**Requirement**
Each record is to be transcribed in full and exactly.

Entries shown Block Start

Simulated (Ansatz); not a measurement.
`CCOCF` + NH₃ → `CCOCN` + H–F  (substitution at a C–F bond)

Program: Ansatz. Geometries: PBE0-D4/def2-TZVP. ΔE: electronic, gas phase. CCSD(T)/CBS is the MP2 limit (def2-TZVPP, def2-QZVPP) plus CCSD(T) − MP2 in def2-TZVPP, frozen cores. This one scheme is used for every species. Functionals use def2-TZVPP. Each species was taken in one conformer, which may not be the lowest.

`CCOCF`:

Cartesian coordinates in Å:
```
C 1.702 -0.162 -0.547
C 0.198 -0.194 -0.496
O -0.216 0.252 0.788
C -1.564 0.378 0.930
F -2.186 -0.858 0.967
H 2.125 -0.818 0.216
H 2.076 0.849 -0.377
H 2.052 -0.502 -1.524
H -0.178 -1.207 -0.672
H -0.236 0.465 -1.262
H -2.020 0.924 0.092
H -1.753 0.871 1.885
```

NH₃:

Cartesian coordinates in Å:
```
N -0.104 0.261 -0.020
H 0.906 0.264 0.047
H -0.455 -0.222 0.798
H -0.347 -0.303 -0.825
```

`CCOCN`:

Entries shown Block End

**Task response**
Simulated (Ansatz); not a measurement.
`CCOCF` + NH₃ → `CCOCN` + H–F  (substitution at a C–F bond)

Program: Ansatz. Geometries: PBE0-D4/def2-TZVP. ΔE: electronic, gas phase. CCSD(T)/CBS is the MP2 limit (def2-TZVPP, def2-QZVPP) plus CCSD(T) − MP2 in def2-TZVPP, frozen cores. This one scheme is used for every species. Functionals use def2-TZVPP. Each species was taken in one conformer, which may not be the lowest.

`CCOCF`:

Cartesian coordinates in Å:
```
C 1.702 -0.162 -0.547
C 0.198 -0.194 -0.496
O -0.216 0.252 0.788
C -1.564 0.378 0.930
F -2.186 -0.858 0.967
H 2.125 -0.818 0.216
H 2.076 0.849 -0.377
H 2.052 -0.502 -1.524
H -0.178 -1.207 -0.672
H -0.236 0.465 -1.262
H -2.020 0.924 0.092
H -1.753 0.871 1.885
```

NH₃:

Cartesian coordinates in Å:
```
N -0.104 0.261 -0.020
H 0.906 0.264 0.047
H -0.455 -0.222 0.798
H -0.347 -0.303 -0.825
```

`CCOCN`:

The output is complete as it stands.